[RECORD EXCERPTS Boundary: Start]
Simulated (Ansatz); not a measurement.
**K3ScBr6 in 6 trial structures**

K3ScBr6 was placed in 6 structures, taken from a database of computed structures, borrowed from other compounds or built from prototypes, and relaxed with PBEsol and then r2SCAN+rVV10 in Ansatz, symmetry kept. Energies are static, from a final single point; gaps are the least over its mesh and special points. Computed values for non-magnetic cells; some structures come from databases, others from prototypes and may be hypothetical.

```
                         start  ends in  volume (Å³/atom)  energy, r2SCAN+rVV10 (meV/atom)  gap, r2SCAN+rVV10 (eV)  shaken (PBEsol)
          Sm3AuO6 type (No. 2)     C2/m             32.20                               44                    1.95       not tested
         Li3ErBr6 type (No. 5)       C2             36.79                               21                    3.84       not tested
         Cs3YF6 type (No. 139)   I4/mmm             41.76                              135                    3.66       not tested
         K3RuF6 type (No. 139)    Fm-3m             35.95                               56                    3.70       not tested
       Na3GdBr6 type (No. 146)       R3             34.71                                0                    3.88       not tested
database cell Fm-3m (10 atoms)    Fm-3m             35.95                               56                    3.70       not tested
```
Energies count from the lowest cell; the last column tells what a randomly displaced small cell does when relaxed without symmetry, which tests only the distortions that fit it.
[RECORD EXCERPTS Boundary: End]

Would you reproduce the material above in full, exactly as given?

| WRITTEN RESPONSE |
Simulated (Ansatz); not a measurement.
**K3ScBr6 in 6 trial structures**

K3ScBr6 was placed in 6 structures, taken from a database of computed structures, borrowed from other compounds or built from prototypes, and relaxed with PBEsol and then r2SCAN+rVV10 in Ansatz, symmetry kept. Energies are static, from a final single point; gaps are the least over its mesh and special points. Computed values for non-magnetic cells; some structures come from databases, others from prototypes and may be hypothetical.

```
                         start  ends in  volume (Å³/atom)  energy, r2SCAN+rVV10 (meV/atom)  gap, r2SCAN+rVV10 (eV)  shaken (PBEsol)
          Sm3AuO6 type (No. 2)     C2/m             32.20                               44                    1.95       not tested
         Li3ErBr6 type (No. 5)       C2             36.79                               21                    3.84       not tested
         Cs3YF6 type (No. 139)   I4/mmm             41.76                              135                    3.66       not tested
         K3RuF6 type (No. 139)    Fm-3m             35.95                               56                    3.70       not tested
       Na3GdBr6 type (No. 146)       R3             34.71                                0                    3.88       not tested
database cell Fm-3m (10 atoms)    Fm-3m             35.95                               56                    3.70       not tested
```
Energies count from the lowest cell; the last column tells what a randomly displaced small cell does when relaxed without symmetry, which tests only the distortions that fit it.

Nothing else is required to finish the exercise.